- WORK REQUEST -
Restate, word for word, the lines from the opening line of the data through the line containing "0.0000 | 0.0000 |", both included, and nothing else.

- SOURCE DATA -
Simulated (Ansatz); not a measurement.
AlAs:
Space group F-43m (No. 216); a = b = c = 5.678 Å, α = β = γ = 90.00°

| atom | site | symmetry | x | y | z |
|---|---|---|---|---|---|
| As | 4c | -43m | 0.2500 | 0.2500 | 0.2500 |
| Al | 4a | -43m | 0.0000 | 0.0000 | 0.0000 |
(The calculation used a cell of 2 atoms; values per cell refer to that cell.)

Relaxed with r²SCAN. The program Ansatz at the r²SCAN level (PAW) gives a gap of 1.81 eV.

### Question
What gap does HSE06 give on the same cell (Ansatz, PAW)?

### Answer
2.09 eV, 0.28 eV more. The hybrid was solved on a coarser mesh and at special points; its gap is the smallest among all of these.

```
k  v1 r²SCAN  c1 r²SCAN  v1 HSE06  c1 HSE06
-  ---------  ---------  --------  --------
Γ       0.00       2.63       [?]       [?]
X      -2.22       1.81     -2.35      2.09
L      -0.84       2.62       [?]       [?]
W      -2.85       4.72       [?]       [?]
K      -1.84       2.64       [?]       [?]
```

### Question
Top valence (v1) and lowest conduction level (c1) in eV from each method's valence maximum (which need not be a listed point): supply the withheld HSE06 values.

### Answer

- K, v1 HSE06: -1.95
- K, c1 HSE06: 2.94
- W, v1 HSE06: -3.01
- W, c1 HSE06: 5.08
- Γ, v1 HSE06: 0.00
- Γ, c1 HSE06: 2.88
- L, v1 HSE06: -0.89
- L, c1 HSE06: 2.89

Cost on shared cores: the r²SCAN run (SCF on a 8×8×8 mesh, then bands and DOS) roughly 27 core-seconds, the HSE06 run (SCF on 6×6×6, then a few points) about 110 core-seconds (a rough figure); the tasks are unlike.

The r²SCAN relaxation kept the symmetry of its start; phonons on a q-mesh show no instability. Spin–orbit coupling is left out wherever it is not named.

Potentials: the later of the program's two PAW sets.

- PROBLEM SOLUTION -
Simulated (Ansatz); not a measurement.
AlAs:
Space group F-43m (No. 216); a = b = c = 5.678 Å, α = β = γ = 90.00°

| atom | site | symmetry | x | y | z |
|---|---|---|---|---|---|
| As | 4c | -43m | 0.2500 | 0.2500 | 0.2500 |
| Al | 4a | -43m | 0.0000 | 0.0000 | 0.0000 |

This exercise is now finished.